Data supplied:
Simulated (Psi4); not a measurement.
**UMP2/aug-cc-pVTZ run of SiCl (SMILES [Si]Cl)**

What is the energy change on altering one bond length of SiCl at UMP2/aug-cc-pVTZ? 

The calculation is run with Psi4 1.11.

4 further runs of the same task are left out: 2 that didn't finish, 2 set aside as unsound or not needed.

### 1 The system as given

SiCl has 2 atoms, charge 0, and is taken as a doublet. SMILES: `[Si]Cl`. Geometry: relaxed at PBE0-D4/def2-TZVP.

Work instruction: Your answer should be the whole listing above, repeated exactly as it appears.

Your response:
Simulated (Psi4); not a measurement.
**UMP2/aug-cc-pVTZ run of SiCl (SMILES [Si]Cl)**

What is the energy change on altering one bond length of SiCl at UMP2/aug-cc-pVTZ? 

The calculation is run with Psi4 1.11.

4 further runs of the same task are left out: 2 that didn't finish, 2 set aside as unsound or not needed.

### 1 The system as given

SiCl has 2 atoms, charge 0, and is taken as a doublet. SMILES: `[Si]Cl`. Geometry: relaxed at PBE0-D4/def2-TZVP.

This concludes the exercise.